What you output should match the data below exactly.

▼▼▼

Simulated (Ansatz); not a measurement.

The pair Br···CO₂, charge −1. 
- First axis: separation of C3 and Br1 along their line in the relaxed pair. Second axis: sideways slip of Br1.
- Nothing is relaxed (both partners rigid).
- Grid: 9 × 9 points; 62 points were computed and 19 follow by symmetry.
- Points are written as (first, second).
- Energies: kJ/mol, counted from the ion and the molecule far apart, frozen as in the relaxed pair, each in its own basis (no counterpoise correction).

▲▲▲

Exercise solution.
Simulated (Ansatz); not a measurement.

The pair Br···CO₂, charge −1. 
- First axis: separation of C3 and Br1 along their line in the relaxed pair. Second axis: sideways slip of Br1.
- Nothing is relaxed (both partners rigid).
- Grid: 9 × 9 points; 62 points were computed and 19 follow by symmetry.
- Points are written as (first, second).
- Energies: kJ/mol, counted from the ion and the molecule far apart, frozen as in the relaxed pair, each in its own basis (no counterpoise correction).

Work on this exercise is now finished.